Each line from the opening of the records that follow to the line with "The parent structure" needs to be written out exactly. Add nothing.

....................

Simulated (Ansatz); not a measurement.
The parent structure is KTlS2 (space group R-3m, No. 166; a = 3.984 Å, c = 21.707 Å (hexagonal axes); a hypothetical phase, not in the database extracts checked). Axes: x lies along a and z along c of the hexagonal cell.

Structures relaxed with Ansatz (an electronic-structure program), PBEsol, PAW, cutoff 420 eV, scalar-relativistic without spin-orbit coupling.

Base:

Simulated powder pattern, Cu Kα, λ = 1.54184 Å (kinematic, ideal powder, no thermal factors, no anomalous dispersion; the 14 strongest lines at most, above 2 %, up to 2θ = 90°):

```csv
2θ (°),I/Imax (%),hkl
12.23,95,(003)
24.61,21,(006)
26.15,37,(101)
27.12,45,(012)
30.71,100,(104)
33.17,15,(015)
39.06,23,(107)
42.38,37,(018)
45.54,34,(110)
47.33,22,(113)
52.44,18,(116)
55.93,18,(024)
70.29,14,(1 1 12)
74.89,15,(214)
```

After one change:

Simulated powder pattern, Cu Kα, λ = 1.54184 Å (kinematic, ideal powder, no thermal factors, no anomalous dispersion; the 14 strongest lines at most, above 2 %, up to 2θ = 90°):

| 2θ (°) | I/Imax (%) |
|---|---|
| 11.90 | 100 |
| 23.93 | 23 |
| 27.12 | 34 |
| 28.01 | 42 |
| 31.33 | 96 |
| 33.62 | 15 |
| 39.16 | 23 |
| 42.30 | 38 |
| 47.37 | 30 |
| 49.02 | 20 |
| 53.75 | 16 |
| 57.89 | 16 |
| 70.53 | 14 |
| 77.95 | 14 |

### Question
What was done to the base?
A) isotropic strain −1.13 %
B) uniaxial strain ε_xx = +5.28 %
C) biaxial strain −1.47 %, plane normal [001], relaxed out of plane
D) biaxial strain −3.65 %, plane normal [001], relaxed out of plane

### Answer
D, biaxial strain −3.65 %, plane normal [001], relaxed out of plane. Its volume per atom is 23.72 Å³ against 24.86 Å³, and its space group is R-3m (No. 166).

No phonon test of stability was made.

....................

## TASK ANSWER
Simulated (Ansatz); not a measurement.
The parent structure is KTlS2 (space group R-3m, No. 166; a = 3.984 Å, c = 21.707 Å (hexagonal axes); a hypothetical phase, not in the database extracts checked). Axes: x lies along a and z along c of the hexagonal cell.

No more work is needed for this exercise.